RECORD EXTRACTS:
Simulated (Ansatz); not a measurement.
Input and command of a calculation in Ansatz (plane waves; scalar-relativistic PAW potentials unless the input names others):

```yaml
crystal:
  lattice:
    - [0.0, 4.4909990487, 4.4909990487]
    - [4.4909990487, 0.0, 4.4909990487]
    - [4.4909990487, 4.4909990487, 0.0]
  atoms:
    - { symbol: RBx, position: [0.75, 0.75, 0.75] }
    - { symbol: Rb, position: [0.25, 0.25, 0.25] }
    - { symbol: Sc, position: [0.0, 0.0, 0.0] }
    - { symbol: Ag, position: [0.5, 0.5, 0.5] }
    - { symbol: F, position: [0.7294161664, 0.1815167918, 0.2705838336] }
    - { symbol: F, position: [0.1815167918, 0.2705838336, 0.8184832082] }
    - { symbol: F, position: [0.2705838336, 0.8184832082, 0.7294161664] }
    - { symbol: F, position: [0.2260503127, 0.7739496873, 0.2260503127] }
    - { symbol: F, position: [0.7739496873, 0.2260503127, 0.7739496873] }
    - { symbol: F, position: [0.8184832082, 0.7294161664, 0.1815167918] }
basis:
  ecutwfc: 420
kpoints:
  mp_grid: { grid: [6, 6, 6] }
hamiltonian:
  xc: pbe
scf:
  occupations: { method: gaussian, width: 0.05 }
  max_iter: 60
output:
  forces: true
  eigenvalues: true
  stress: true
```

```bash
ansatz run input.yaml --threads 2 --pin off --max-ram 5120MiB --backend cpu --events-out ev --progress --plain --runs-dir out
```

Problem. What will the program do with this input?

EXERCISE:
All the records above need to be printed exactly.

EXERCISE RESPONSE:
Simulated (Ansatz); not a measurement.
Input and command of a calculation in Ansatz (plane waves; scalar-relativistic PAW potentials unless the input names others):

```yaml
crystal:
  lattice:
    - [0.0, 4.4909990487, 4.4909990487]
    - [4.4909990487, 0.0, 4.4909990487]
    - [4.4909990487, 4.4909990487, 0.0]
  atoms:
    - { symbol: RBx, position: [0.75, 0.75, 0.75] }
    - { symbol: Rb, position: [0.25, 0.25, 0.25] }
    - { symbol: Sc, position: [0.0, 0.0, 0.0] }
    - { symbol: Ag, position: [0.5, 0.5, 0.5] }
    - { symbol: F, position: [0.7294161664, 0.1815167918, 0.2705838336] }
    - { symbol: F, position: [0.1815167918, 0.2705838336, 0.8184832082] }
    - { symbol: F, position: [0.2705838336, 0.8184832082, 0.7294161664] }
    - { symbol: F, position: [0.2260503127, 0.7739496873, 0.2260503127] }
    - { symbol: F, position: [0.7739496873, 0.2260503127, 0.7739496873] }
    - { symbol: F, position: [0.8184832082, 0.7294161664, 0.1815167918] }
basis:
  ecutwfc: 420
kpoints:
  mp_grid: { grid: [6, 6, 6] }
hamiltonian:
  xc: pbe
scf:
  occupations: { method: gaussian, width: 0.05 }
  max_iter: 60
output:
  forces: true
  eigenvalues: true
  stress: true
```

```bash
ansatz run input.yaml --threads 2 --pin off --max-ram 5120MiB --backend cpu --events-out ev --progress --plain --runs-dir out
```

Problem. What will the program do with this input?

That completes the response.